» Assignment:
Each entry needs to be duplicated exactly.

[[ Provided data open ]]
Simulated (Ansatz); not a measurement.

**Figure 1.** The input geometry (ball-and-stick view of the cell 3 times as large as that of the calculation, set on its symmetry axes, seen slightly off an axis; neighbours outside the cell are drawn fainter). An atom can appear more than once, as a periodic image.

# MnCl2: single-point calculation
[[ Provided data closed ]]

» Written reply:
Simulated (Ansatz); not a measurement.

**Figure 1.** The input geometry (ball-and-stick view of the cell 3 times as large as that of the calculation, set on its symmetry axes, seen slightly off an axis; neighbours outside the cell are drawn fainter). An atom can appear more than once, as a periodic image.

# MnCl2: single-point calculation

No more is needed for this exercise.